WORK INSTRUCTION:
Using the data below, return the stretch from the line that contains "One calculation of MoRh, two programs" through the line that contains "Ansatz 0.2.0 |", both included, exactly as it stands and nothing beyond it.

- - -
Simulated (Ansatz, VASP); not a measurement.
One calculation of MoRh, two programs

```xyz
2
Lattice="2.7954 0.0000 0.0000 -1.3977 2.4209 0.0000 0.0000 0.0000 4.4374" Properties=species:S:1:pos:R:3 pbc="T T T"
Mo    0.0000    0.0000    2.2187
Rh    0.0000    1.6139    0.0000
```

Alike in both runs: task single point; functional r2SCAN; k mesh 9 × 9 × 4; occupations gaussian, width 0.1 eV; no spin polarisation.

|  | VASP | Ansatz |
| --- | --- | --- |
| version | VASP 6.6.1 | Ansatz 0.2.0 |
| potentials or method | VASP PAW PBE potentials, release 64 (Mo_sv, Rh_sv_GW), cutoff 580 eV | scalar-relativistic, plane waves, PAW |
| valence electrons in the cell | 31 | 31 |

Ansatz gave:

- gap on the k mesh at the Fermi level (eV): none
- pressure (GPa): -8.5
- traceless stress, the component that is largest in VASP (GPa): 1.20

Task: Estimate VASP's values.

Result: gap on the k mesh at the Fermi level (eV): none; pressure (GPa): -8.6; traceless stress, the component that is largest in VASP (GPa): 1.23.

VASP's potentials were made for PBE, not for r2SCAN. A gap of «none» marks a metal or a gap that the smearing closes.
- - -

RESPONSE BOX:
One calculation of MoRh, two programs

```xyz
2
Lattice="2.7954 0.0000 0.0000 -1.3977 2.4209 0.0000 0.0000 0.0000 4.4374" Properties=species:S:1:pos:R:3 pbc="T T T"
Mo    0.0000    0.0000    2.2187
Rh    0.0000    1.6139    0.0000
```

Alike in both runs: task single point; functional r2SCAN; k mesh 9 × 9 × 4; occupations gaussian, width 0.1 eV; no spin polarisation.

|  | VASP | Ansatz |
| --- | --- | --- |
| version | VASP 6.6.1 | Ansatz 0.2.0 |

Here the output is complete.